(Beginning of ENTRIES PROVIDED)

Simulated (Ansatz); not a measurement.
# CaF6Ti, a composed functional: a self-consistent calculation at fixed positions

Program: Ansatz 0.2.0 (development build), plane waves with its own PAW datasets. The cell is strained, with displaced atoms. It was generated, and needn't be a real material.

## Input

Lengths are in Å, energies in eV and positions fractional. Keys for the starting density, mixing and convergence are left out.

(End of ENTRIES PROVIDED)

A word-for-word copy of the data is what should be returned.

**WRITTEN SOLUTION**
Simulated (Ansatz); not a measurement.
# CaF6Ti, a composed functional: a self-consistent calculation at fixed positions

Program: Ansatz 0.2.0 (development build), plane waves with its own PAW datasets. The cell is strained, with displaced atoms. It was generated, and needn't be a real material.

## Input

Lengths are in Å, energies in eV and positions fractional. Keys for the starting density, mixing and convergence are left out.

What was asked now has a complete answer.